*** Opening of Material supplied ***

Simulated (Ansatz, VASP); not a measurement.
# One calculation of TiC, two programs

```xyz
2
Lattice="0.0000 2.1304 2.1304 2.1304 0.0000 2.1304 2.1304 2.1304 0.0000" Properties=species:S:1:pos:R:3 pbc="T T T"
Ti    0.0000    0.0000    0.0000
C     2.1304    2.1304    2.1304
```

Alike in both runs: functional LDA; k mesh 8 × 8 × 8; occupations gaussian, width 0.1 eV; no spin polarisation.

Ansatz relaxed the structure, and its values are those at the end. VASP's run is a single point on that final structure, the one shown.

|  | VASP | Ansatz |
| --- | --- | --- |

*** Close of Material supplied ***

Work task: Look at the entries above. Then set all of them down again exactly.

Task response:
Simulated (Ansatz, VASP); not a measurement.
# One calculation of TiC, two programs

```xyz
2
Lattice="0.0000 2.1304 2.1304 2.1304 0.0000 2.1304 2.1304 2.1304 0.0000" Properties=species:S:1:pos:R:3 pbc="T T T"
Ti    0.0000    0.0000    0.0000
C     2.1304    2.1304    2.1304
```

Alike in both runs: functional LDA; k mesh 8 × 8 × 8; occupations gaussian, width 0.1 eV; no spin polarisation.

Ansatz relaxed the structure, and its values are those at the end. VASP's run is a single point on that final structure, the one shown.

|  | VASP | Ansatz |
| --- | --- | --- |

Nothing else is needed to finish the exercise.